Only the lines below starting at the one containing "- method: GIAO" and ending at the one containing "The geometry comes" belong in the answer, each copied exactly.

::::::::

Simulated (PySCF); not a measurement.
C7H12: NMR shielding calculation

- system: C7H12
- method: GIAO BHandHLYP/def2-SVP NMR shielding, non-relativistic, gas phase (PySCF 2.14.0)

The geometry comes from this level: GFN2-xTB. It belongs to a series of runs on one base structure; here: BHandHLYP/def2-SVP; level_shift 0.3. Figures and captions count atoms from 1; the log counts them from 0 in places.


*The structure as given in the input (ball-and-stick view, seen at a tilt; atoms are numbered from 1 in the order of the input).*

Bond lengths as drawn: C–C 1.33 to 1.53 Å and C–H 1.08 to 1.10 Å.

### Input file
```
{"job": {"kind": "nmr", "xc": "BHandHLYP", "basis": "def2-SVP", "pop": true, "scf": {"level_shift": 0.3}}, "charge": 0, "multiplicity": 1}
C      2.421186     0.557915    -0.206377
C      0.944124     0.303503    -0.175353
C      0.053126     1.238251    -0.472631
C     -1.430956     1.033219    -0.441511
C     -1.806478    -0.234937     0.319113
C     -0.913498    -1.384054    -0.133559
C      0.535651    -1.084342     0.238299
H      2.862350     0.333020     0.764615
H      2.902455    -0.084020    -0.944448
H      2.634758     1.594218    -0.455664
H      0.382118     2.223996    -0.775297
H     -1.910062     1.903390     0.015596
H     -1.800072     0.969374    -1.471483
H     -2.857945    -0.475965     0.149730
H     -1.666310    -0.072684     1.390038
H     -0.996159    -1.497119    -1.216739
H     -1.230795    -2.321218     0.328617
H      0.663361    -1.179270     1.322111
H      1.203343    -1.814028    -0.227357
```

::::::::

### EXERCISE OUTPUT:
- method: GIAO BHandHLYP/def2-SVP NMR shielding, non-relativistic, gas phase (PySCF 2.14.0)

The geometry comes from this level: GFN2-xTB. It belongs to a series of runs on one base structure; here: BHandHLYP/def2-SVP; level_shift 0.3. Figures and captions count atoms from 1; the log counts them from 0 in places.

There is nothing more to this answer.